**INFORMATION SHOWN**
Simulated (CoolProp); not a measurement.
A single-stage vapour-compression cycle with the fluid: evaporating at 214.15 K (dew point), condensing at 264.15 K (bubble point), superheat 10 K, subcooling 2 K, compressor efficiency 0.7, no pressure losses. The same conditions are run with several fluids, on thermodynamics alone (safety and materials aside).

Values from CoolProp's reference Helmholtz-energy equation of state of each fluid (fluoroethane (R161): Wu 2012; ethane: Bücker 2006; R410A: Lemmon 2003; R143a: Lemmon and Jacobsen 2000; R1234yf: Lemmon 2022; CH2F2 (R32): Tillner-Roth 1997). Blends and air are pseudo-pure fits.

**BRIEF**
Your answer should be the full set of records above, restated exactly.

**EXERCISE RESPONSE**
Simulated (CoolProp); not a measurement.
A single-stage vapour-compression cycle with the fluid: evaporating at 214.15 K (dew point), condensing at 264.15 K (bubble point), superheat 10 K, subcooling 2 K, compressor efficiency 0.7, no pressure losses. The same conditions are run with several fluids, on thermodynamics alone (safety and materials aside).

Values from CoolProp's reference Helmholtz-energy equation of state of each fluid (fluoroethane (R161): Wu 2012; ethane: Bücker 2006; R410A: Lemmon 2003; R143a: Lemmon and Jacobsen 2000; R1234yf: Lemmon 2022; CH2F2 (R32): Tillner-Roth 1997). Blends and air are pseudo-pure fits.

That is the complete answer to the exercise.